WORK INSTRUCTION
Would you please restate all of the data exactly?

------------------------------------
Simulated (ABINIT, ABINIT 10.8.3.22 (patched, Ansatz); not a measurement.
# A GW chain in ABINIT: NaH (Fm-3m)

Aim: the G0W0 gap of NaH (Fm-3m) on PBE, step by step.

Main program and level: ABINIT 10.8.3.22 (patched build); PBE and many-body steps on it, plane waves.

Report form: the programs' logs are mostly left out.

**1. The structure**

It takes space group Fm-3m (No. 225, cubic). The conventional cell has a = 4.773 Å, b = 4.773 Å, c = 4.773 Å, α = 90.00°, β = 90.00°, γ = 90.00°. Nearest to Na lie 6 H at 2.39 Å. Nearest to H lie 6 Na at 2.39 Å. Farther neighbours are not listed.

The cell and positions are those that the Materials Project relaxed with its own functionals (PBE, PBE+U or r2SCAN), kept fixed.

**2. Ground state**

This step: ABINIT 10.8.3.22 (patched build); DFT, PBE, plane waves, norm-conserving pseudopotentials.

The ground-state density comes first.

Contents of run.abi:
------------------------------------

SOLUTION
Simulated (ABINIT, ABINIT 10.8.3.22 (patched, Ansatz); not a measurement.
# A GW chain in ABINIT: NaH (Fm-3m)

Aim: the G0W0 gap of NaH (Fm-3m) on PBE, step by step.

Main program and level: ABINIT 10.8.3.22 (patched build); PBE and many-body steps on it, plane waves.

Report form: the programs' logs are mostly left out.

**1. The structure**

It takes space group Fm-3m (No. 225, cubic). The conventional cell has a = 4.773 Å, b = 4.773 Å, c = 4.773 Å, α = 90.00°, β = 90.00°, γ = 90.00°. Nearest to Na lie 6 H at 2.39 Å. Nearest to H lie 6 Na at 2.39 Å. Farther neighbours are not listed.

The cell and positions are those that the Materials Project relaxed with its own functionals (PBE, PBE+U or r2SCAN), kept fixed.

**2. Ground state**

This step: ABINIT 10.8.3.22 (patched build); DFT, PBE, plane waves, norm-conserving pseudopotentials.

The ground-state density comes first.

Contents of run.abi:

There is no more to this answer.